Work instruction –
Please repeat the records exactly from their first line, finishing at the line containing "OSZICAR of a" and including it.

Dataset records –
-=-=-

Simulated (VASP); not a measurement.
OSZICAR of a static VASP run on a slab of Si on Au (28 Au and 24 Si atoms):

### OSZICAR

-=-=-

Reply –
Simulated (VASP); not a measurement.
OSZICAR of a static VASP run on a slab of Si on Au (28 Au and 24 Si atoms):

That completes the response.